[[ Dataset records open ]]

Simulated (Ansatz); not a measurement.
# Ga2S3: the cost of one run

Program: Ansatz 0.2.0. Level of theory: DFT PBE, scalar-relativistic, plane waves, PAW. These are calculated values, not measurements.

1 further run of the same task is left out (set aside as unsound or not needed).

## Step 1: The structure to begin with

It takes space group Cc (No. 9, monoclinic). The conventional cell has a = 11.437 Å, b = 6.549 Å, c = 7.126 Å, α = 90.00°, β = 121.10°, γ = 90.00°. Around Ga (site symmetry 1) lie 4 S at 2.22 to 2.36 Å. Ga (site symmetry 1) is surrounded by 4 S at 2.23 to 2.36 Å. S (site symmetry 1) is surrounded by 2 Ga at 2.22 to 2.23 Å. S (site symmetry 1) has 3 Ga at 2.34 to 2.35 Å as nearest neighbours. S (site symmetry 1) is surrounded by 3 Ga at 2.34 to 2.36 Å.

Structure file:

[[ Dataset records closed ]]

Work instruction:
For this exercise, set down all of the entries again word for word.

Solution:
Simulated (Ansatz); not a measurement.
# Ga2S3: the cost of one run

Program: Ansatz 0.2.0. Level of theory: DFT PBE, scalar-relativistic, plane waves, PAW. These are calculated values, not measurements.

1 further run of the same task is left out (set aside as unsound or not needed).

## Step 1: The structure to begin with

It takes space group Cc (No. 9, monoclinic). The conventional cell has a = 11.437 Å, b = 6.549 Å, c = 7.126 Å, α = 90.00°, β = 121.10°, γ = 90.00°. Around Ga (site symmetry 1) lie 4 S at 2.22 to 2.36 Å. Ga (site symmetry 1) is surrounded by 4 S at 2.23 to 2.36 Å. S (site symmetry 1) is surrounded by 2 Ga at 2.22 to 2.23 Å. S (site symmetry 1) has 3 Ga at 2.34 to 2.35 Å as nearest neighbours. S (site symmetry 1) is surrounded by 3 Ga at 2.34 to 2.36 Å.

Structure file:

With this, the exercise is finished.